⟨
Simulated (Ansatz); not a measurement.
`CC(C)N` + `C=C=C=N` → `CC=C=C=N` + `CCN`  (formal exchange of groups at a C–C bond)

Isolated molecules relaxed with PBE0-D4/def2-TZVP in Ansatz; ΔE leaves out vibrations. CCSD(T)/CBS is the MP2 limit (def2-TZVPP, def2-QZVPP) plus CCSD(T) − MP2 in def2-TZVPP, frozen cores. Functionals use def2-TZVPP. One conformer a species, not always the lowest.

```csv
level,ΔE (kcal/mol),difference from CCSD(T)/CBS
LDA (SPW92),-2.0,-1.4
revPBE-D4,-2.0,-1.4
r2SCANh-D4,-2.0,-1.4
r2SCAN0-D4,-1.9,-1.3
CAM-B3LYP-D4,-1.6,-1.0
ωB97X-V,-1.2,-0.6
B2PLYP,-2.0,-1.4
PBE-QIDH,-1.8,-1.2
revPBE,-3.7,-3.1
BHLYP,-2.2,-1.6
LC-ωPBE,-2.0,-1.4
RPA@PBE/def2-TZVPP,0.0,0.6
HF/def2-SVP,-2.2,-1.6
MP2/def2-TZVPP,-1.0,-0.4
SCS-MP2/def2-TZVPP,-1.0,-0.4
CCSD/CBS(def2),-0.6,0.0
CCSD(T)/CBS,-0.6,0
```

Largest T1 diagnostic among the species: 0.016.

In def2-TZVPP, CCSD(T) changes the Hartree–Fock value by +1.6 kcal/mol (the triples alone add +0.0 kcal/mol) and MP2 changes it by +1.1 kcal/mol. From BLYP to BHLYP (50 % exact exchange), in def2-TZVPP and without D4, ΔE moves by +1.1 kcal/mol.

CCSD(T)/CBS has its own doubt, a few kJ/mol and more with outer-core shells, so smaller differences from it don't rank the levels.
⟩

Brief:
Here the job is to set down exactly the lines of the material above that fall between the one with "Largest T1 diagnostic" and the one with "In def2-TZVPP, CCSD(T)", inclusive, and nothing beyond them.

Task answer:
Largest T1 diagnostic among the species: 0.016.

In def2-TZVPP, CCSD(T) changes the Hartree–Fock value by +1.6 kcal/mol (the triples alone add +0.0 kcal/mol) and MP2 changes it by +1.1 kcal/mol. From BLYP to BHLYP (50 % exact exchange), in def2-TZVPP and without D4, ΔE moves by +1.1 kcal/mol.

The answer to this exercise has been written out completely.